● Work instruction
When the line containing "Calculated Sn-119 Mössbauer" appears in the data below, begin copying there and stop only after the line containing "One atom of".

● Data for review
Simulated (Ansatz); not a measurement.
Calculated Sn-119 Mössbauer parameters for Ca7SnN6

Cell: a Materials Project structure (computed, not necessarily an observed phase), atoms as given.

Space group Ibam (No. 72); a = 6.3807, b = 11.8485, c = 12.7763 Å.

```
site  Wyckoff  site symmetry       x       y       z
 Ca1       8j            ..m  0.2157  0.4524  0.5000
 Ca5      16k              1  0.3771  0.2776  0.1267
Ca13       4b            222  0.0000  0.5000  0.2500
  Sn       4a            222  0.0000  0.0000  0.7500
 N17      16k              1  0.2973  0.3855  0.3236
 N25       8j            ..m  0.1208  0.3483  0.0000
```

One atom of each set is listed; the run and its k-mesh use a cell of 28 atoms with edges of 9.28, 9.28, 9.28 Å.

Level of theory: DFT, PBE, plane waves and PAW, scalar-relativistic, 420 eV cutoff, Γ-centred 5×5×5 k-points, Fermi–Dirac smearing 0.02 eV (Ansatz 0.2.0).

● Worked solution
Calculated Sn-119 Mössbauer parameters for Ca7SnN6

Cell: a Materials Project structure (computed, not necessarily an observed phase), atoms as given.

Space group Ibam (No. 72); a = 6.3807, b = 11.8485, c = 12.7763 Å.

```
site  Wyckoff  site symmetry       x       y       z
 Ca1       8j            ..m  0.2157  0.4524  0.5000
 Ca5      16k              1  0.3771  0.2776  0.1267
Ca13       4b            222  0.0000  0.5000  0.2500
  Sn       4a            222  0.0000  0.0000  0.7500
 N17      16k              1  0.2973  0.3855  0.3236
 N25       8j            ..m  0.1208  0.3483  0.0000
```

One atom of each set is listed; the run and its k-mesh use a cell of 28 atoms with edges of 9.28, 9.28, 9.28 Å.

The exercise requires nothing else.